- _Given information_:
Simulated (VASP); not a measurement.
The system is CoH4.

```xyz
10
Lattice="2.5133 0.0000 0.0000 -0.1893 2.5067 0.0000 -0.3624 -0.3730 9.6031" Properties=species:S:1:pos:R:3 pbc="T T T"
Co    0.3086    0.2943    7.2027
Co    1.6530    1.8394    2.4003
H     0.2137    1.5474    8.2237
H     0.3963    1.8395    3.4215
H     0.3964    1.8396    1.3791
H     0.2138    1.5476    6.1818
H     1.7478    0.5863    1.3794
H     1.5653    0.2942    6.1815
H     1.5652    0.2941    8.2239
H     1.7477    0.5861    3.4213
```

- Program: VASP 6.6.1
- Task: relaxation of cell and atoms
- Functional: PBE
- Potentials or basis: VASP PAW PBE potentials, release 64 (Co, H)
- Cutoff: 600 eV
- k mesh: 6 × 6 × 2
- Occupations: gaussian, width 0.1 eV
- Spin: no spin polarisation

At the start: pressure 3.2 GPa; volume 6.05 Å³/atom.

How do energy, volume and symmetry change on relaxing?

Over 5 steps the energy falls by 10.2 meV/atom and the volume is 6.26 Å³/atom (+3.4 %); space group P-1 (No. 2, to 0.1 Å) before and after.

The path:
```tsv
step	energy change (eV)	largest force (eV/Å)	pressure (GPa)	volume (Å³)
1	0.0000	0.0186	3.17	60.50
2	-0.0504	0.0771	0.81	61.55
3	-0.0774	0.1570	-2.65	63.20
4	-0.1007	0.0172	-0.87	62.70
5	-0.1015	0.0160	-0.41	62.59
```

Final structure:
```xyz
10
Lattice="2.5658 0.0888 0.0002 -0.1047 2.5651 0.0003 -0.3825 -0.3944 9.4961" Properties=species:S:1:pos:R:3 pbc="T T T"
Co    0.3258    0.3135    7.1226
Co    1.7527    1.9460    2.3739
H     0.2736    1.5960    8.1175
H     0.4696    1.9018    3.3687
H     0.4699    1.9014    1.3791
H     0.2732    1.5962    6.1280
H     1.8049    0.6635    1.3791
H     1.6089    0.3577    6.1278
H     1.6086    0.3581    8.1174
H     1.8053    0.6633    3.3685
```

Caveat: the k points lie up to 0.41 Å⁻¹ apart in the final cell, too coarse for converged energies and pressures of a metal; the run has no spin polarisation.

- _Activity_: Start at the first line of the entries and stop at the line that contains "- Cutoff: 600 eV". Repeat every line in that span exactly, and nothing beyond it.

- _Written reply_:
Simulated (VASP); not a measurement.
The system is CoH4.

```xyz
10
Lattice="2.5133 0.0000 0.0000 -0.1893 2.5067 0.0000 -0.3624 -0.3730 9.6031" Properties=species:S:1:pos:R:3 pbc="T T T"
Co    0.3086    0.2943    7.2027
Co    1.6530    1.8394    2.4003
H     0.2137    1.5474    8.2237
H     0.3963    1.8395    3.4215
H     0.3964    1.8396    1.3791
H     0.2138    1.5476    6.1818
H     1.7478    0.5863    1.3794
H     1.5653    0.2942    6.1815
H     1.5652    0.2941    8.2239
H     1.7477    0.5861    3.4213
```

- Program: VASP 6.6.1
- Task: relaxation of cell and atoms
- Functional: PBE
- Potentials or basis: VASP PAW PBE potentials, release 64 (Co, H)
- Cutoff: 600 eV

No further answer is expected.